====

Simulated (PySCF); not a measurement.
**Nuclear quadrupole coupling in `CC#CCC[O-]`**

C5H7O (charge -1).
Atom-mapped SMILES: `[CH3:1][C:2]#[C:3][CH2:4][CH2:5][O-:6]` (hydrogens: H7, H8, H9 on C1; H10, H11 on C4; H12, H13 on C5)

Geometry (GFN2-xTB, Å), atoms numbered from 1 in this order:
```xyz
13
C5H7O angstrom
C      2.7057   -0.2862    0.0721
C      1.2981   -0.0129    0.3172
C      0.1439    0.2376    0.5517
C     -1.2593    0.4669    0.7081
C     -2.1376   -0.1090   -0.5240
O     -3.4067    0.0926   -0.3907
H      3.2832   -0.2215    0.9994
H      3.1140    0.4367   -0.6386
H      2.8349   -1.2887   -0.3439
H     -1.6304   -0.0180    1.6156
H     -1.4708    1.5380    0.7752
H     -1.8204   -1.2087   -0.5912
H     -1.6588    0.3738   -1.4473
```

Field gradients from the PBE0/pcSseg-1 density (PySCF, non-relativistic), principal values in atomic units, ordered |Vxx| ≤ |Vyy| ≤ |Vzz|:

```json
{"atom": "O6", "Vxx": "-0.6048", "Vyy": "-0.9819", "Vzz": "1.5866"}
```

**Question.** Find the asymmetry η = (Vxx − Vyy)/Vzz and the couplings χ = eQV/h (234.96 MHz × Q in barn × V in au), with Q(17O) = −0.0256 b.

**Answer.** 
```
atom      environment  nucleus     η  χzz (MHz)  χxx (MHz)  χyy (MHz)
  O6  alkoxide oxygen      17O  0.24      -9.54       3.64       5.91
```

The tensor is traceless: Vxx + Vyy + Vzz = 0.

====

Take the listing from its first line to the line containing "H12, H13 on C5)". Reproduce those lines exactly and nothing else.

Simulated (PySCF); not a measurement.
**Nuclear quadrupole coupling in `CC#CCC[O-]`**

C5H7O (charge -1).
Atom-mapped SMILES: `[CH3:1][C:2]#[C:3][CH2:4][CH2:5][O-:6]` (hydrogens: H7, H8, H9 on C1; H10, H11 on C4; H12, H13 on C5)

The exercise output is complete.